§ DATASET EXTRACT:
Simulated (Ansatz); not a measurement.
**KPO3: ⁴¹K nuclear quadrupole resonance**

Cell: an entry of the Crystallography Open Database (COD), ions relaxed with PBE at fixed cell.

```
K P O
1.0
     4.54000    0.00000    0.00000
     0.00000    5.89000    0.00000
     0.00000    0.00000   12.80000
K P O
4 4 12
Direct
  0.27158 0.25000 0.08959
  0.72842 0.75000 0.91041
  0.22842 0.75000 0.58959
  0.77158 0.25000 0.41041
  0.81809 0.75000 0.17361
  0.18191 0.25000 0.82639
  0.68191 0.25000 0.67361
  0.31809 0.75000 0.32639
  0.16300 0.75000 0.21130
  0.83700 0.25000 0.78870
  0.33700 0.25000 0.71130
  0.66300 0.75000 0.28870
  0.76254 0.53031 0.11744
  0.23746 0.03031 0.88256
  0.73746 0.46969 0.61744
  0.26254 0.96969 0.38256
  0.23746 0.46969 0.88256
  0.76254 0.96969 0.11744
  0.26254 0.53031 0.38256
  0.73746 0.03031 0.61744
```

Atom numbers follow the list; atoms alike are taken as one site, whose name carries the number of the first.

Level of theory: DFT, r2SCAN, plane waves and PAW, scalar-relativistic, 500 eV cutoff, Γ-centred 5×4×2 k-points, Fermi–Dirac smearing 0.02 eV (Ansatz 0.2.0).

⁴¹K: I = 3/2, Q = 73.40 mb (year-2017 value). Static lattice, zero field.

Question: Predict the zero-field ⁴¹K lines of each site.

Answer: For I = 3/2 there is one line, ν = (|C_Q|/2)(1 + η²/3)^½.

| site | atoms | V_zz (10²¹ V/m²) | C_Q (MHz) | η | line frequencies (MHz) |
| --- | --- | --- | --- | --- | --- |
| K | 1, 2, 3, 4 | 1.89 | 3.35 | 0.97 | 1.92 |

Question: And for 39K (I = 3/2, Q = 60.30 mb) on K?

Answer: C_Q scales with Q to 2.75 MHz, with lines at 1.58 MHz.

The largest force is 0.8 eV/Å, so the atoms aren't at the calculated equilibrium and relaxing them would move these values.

§ ACTION ITEM:
Emit, unaltered, the lines from the top of the listing down through the line that holds "Question: And for"; emit nothing else.

§ RESPONSE AREA:
Simulated (Ansatz); not a measurement.
**KPO3: ⁴¹K nuclear quadrupole resonance**

Cell: an entry of the Crystallography Open Database (COD), ions relaxed with PBE at fixed cell.

```
K P O
1.0
     4.54000    0.00000    0.00000
     0.00000    5.89000    0.00000
     0.00000    0.00000   12.80000
K P O
4 4 12
Direct
  0.27158 0.25000 0.08959
  0.72842 0.75000 0.91041
  0.22842 0.75000 0.58959
  0.77158 0.25000 0.41041
  0.81809 0.75000 0.17361
  0.18191 0.25000 0.82639
  0.68191 0.25000 0.67361
  0.31809 0.75000 0.32639
  0.16300 0.75000 0.21130
  0.83700 0.25000 0.78870
  0.33700 0.25000 0.71130
  0.66300 0.75000 0.28870
  0.76254 0.53031 0.11744
  0.23746 0.03031 0.88256
  0.73746 0.46969 0.61744
  0.26254 0.96969 0.38256
  0.23746 0.46969 0.88256
  0.76254 0.96969 0.11744
  0.26254 0.53031 0.38256
  0.73746 0.03031 0.61744
```

Atom numbers follow the list; atoms alike are taken as one site, whose name carries the number of the first.

Level of theory: DFT, r2SCAN, plane waves and PAW, scalar-relativistic, 500 eV cutoff, Γ-centred 5×4×2 k-points, Fermi–Dirac smearing 0.02 eV (Ansatz 0.2.0).

⁴¹K: I = 3/2, Q = 73.40 mb (year-2017 value). Static lattice, zero field.

Question: Predict the zero-field ⁴¹K lines of each site.

Answer: For I = 3/2 there is one line, ν = (|C_Q|/2)(1 + η²/3)^½.

| site | atoms | V_zz (10²¹ V/m²) | C_Q (MHz) | η | line frequencies (MHz) |
| --- | --- | --- | --- | --- | --- |
| K | 1, 2, 3, 4 | 1.89 | 3.35 | 0.97 | 1.92 |

Question: And for 39K (I = 3/2, Q = 60.30 mb) on K?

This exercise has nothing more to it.